* [INFORMATION SUPPLIED]
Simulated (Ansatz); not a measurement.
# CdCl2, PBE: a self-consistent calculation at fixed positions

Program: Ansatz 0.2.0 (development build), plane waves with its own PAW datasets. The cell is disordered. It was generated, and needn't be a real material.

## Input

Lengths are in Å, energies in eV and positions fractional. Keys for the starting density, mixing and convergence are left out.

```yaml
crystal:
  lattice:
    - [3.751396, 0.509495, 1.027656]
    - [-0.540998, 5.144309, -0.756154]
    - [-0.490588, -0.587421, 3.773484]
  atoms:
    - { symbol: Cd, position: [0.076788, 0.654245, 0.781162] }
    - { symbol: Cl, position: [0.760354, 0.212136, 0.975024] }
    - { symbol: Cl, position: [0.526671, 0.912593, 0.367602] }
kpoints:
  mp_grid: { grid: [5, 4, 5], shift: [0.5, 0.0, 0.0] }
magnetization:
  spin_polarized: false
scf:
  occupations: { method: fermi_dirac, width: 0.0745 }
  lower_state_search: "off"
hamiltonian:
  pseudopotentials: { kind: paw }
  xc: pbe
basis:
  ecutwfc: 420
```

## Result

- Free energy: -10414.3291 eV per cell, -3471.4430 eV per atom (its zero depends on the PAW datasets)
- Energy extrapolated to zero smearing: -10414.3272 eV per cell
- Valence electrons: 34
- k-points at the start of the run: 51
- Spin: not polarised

* [TASK ITEM] The records above are to be copied in full, exactly as written.

* [ANSWER SECTION]
Simulated (Ansatz); not a measurement.
# CdCl2, PBE: a self-consistent calculation at fixed positions

Program: Ansatz 0.2.0 (development build), plane waves with its own PAW datasets. The cell is disordered. It was generated, and needn't be a real material.

## Input

Lengths are in Å, energies in eV and positions fractional. Keys for the starting density, mixing and convergence are left out.

```yaml
crystal:
  lattice:
    - [3.751396, 0.509495, 1.027656]
    - [-0.540998, 5.144309, -0.756154]
    - [-0.490588, -0.587421, 3.773484]
  atoms:
    - { symbol: Cd, position: [0.076788, 0.654245, 0.781162] }
    - { symbol: Cl, position: [0.760354, 0.212136, 0.975024] }
    - { symbol: Cl, position: [0.526671, 0.912593, 0.367602] }
kpoints:
  mp_grid: { grid: [5, 4, 5], shift: [0.5, 0.0, 0.0] }
magnetization:
  spin_polarized: false
scf:
  occupations: { method: fermi_dirac, width: 0.0745 }
  lower_state_search: "off"
hamiltonian:
  pseudopotentials: { kind: paw }
  xc: pbe
basis:
  ecutwfc: 420
```

## Result

- Free energy: -10414.3291 eV per cell, -3471.4430 eV per atom (its zero depends on the PAW datasets)
- Energy extrapolated to zero smearing: -10414.3272 eV per cell
- Valence electrons: 34
- k-points at the start of the run: 51
- Spin: not polarised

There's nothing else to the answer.